# Brief
An exact copy of all entries is required.

--- Data under study Enclosed Below ---

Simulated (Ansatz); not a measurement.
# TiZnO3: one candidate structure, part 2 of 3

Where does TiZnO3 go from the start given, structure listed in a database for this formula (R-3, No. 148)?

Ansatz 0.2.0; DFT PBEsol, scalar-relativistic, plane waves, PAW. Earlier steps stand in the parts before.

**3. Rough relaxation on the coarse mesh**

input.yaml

--- End of Enclosed Data under study ---

# Response area
Simulated (Ansatz); not a measurement.
# TiZnO3: one candidate structure, part 2 of 3

Where does TiZnO3 go from the start given, structure listed in a database for this formula (R-3, No. 148)?

Ansatz 0.2.0; DFT PBEsol, scalar-relativistic, plane waves, PAW. Earlier steps stand in the parts before.

**3. Rough relaxation on the coarse mesh**

input.yaml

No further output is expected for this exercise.